§ Brief: The listing below must be copied exactly and in full.

§ Data:
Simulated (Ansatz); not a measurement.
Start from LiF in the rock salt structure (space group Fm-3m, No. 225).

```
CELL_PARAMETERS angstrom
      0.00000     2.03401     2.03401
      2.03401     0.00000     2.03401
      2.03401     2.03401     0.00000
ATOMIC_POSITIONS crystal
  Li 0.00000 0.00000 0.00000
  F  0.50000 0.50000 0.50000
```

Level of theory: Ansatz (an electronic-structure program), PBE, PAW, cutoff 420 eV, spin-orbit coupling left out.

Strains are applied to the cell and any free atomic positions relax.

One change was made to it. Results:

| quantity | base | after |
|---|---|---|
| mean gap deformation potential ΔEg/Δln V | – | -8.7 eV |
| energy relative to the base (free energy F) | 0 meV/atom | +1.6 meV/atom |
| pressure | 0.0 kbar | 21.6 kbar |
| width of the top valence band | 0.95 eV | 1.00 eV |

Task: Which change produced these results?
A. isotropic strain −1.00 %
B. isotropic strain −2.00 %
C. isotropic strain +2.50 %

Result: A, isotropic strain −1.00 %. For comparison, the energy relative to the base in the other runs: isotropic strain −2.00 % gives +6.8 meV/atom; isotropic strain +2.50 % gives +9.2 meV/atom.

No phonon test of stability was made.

§ Task answer:
Simulated (Ansatz); not a measurement.
Start from LiF in the rock salt structure (space group Fm-3m, No. 225).

```
CELL_PARAMETERS angstrom
      0.00000     2.03401     2.03401
      2.03401     0.00000     2.03401
      2.03401     2.03401     0.00000
ATOMIC_POSITIONS crystal
  Li 0.00000 0.00000 0.00000
  F  0.50000 0.50000 0.50000
```

Level of theory: Ansatz (an electronic-structure program), PBE, PAW, cutoff 420 eV, spin-orbit coupling left out.

Strains are applied to the cell and any free atomic positions relax.

One change was made to it. Results:

| quantity | base | after |
|---|---|---|
| mean gap deformation potential ΔEg/Δln V | – | -8.7 eV |
| energy relative to the base (free energy F) | 0 meV/atom | +1.6 meV/atom |
| pressure | 0.0 kbar | 21.6 kbar |
| width of the top valence band | 0.95 eV | 1.00 eV |

Task: Which change produced these results?
A. isotropic strain −1.00 %
B. isotropic strain −2.00 %
C. isotropic strain +2.50 %

Result: A, isotropic strain −1.00 %. For comparison, the energy relative to the base in the other runs: isotropic strain −2.00 % gives +6.8 meV/atom; isotropic strain +2.50 % gives +9.2 meV/atom.

No phonon test of stability was made.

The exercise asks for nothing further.